* Available data *
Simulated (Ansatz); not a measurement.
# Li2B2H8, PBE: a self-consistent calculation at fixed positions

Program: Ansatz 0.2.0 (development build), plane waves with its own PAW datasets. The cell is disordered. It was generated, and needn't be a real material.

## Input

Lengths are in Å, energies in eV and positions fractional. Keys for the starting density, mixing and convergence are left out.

* Brief *
Copy out the lines above word for word, stopping after the line containing "# Li2B2H8, PBE: a".

* Task output *
Simulated (Ansatz); not a measurement.
# Li2B2H8, PBE: a self-consistent calculation at fixed positions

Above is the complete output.